Repeat, exactly and completely, the entries shown underneath.

##### Input data

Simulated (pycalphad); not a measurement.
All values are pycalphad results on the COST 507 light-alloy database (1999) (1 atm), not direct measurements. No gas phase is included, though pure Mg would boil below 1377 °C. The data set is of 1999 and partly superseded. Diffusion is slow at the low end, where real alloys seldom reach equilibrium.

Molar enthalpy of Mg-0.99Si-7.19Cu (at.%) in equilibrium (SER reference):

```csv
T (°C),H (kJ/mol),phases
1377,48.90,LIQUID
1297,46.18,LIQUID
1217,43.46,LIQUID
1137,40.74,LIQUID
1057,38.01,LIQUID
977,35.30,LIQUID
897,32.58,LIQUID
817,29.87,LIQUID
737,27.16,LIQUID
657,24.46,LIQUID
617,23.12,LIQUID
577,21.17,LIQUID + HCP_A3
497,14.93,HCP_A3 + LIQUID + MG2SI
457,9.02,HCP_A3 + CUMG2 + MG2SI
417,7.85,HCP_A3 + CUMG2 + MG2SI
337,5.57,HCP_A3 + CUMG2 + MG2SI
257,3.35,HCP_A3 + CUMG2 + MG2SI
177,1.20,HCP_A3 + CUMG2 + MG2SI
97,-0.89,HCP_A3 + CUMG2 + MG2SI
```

##########

§ **Exercise response**
Simulated (pycalphad); not a measurement.
All values are pycalphad results on the COST 507 light-alloy database (1999) (1 atm), not direct measurements. No gas phase is included, though pure Mg would boil below 1377 °C. The data set is of 1999 and partly superseded. Diffusion is slow at the low end, where real alloys seldom reach equilibrium.

Molar enthalpy of Mg-0.99Si-7.19Cu (at.%) in equilibrium (SER reference):

```csv
T (°C),H (kJ/mol),phases
1377,48.90,LIQUID
1297,46.18,LIQUID
1217,43.46,LIQUID
1137,40.74,LIQUID
1057,38.01,LIQUID
977,35.30,LIQUID
897,32.58,LIQUID
817,29.87,LIQUID
737,27.16,LIQUID
657,24.46,LIQUID
617,23.12,LIQUID
577,21.17,LIQUID + HCP_A3
497,14.93,HCP_A3 + LIQUID + MG2SI
457,9.02,HCP_A3 + CUMG2 + MG2SI
417,7.85,HCP_A3 + CUMG2 + MG2SI
337,5.57,HCP_A3 + CUMG2 + MG2SI
257,3.35,HCP_A3 + CUMG2 + MG2SI
177,1.20,HCP_A3 + CUMG2 + MG2SI
97,-0.89,HCP_A3 + CUMG2 + MG2SI
```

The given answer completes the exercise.